Work task →
Output the data word for word. Begin at its first line and end at the line with "The run converged.".

Recorded data →
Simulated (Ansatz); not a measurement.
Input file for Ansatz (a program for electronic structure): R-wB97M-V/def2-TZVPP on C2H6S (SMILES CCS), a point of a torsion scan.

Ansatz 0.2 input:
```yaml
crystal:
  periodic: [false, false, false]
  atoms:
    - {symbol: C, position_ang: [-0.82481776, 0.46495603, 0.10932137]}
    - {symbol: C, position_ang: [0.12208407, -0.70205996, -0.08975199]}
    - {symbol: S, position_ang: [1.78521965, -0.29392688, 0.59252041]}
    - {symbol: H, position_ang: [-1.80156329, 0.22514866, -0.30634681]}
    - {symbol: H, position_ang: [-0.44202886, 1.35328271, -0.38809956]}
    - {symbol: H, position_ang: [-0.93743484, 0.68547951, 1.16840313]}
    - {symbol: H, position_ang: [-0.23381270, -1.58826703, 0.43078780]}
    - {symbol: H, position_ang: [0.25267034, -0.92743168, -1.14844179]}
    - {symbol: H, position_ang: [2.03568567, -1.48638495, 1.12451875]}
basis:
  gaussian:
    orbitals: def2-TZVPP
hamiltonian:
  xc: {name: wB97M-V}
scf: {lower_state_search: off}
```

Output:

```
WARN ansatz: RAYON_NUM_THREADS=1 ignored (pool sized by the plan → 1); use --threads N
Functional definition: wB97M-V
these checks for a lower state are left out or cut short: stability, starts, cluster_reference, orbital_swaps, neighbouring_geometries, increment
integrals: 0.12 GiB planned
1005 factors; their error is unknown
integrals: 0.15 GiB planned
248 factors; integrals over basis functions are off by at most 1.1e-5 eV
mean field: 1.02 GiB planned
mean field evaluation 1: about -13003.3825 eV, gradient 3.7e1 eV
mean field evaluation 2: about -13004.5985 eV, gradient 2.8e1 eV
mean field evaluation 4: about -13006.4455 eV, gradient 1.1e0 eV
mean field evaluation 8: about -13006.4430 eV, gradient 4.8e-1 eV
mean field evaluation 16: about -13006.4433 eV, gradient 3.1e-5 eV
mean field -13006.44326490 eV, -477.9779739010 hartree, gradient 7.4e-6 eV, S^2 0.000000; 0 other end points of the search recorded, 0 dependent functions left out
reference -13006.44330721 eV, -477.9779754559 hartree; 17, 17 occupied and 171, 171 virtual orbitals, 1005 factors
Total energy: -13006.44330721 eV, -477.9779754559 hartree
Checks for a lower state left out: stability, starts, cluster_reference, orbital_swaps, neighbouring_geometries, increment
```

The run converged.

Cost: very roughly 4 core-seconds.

Task response →
Simulated (Ansatz); not a measurement.
Input file for Ansatz (a program for electronic structure): R-wB97M-V/def2-TZVPP on C2H6S (SMILES CCS), a point of a torsion scan.

Ansatz 0.2 input:
```yaml
crystal:
  periodic: [false, false, false]
  atoms:
    - {symbol: C, position_ang: [-0.82481776, 0.46495603, 0.10932137]}
    - {symbol: C, position_ang: [0.12208407, -0.70205996, -0.08975199]}
    - {symbol: S, position_ang: [1.78521965, -0.29392688, 0.59252041]}
    - {symbol: H, position_ang: [-1.80156329, 0.22514866, -0.30634681]}
    - {symbol: H, position_ang: [-0.44202886, 1.35328271, -0.38809956]}
    - {symbol: H, position_ang: [-0.93743484, 0.68547951, 1.16840313]}
    - {symbol: H, position_ang: [-0.23381270, -1.58826703, 0.43078780]}
    - {symbol: H, position_ang: [0.25267034, -0.92743168, -1.14844179]}
    - {symbol: H, position_ang: [2.03568567, -1.48638495, 1.12451875]}
basis:
  gaussian:
    orbitals: def2-TZVPP
hamiltonian:
  xc: {name: wB97M-V}
scf: {lower_state_search: off}
```

Output:

```
WARN ansatz: RAYON_NUM_THREADS=1 ignored (pool sized by the plan → 1); use --threads N
Functional definition: wB97M-V
these checks for a lower state are left out or cut short: stability, starts, cluster_reference, orbital_swaps, neighbouring_geometries, increment
integrals: 0.12 GiB planned
1005 factors; their error is unknown
integrals: 0.15 GiB planned
248 factors; integrals over basis functions are off by at most 1.1e-5 eV
mean field: 1.02 GiB planned
mean field evaluation 1: about -13003.3825 eV, gradient 3.7e1 eV
mean field evaluation 2: about -13004.5985 eV, gradient 2.8e1 eV
mean field evaluation 4: about -13006.4455 eV, gradient 1.1e0 eV
mean field evaluation 8: about -13006.4430 eV, gradient 4.8e-1 eV
mean field evaluation 16: about -13006.4433 eV, gradient 3.1e-5 eV
mean field -13006.44326490 eV, -477.9779739010 hartree, gradient 7.4e-6 eV, S^2 0.000000; 0 other end points of the search recorded, 0 dependent functions left out
reference -13006.44330721 eV, -477.9779754559 hartree; 17, 17 occupied and 171, 171 virtual orbitals, 1005 factors
Total energy: -13006.44330721 eV, -477.9779754559 hartree
Checks for a lower state left out: stability, starts, cluster_reference, orbital_swaps, neighbouring_geometries, increment
```

The run converged.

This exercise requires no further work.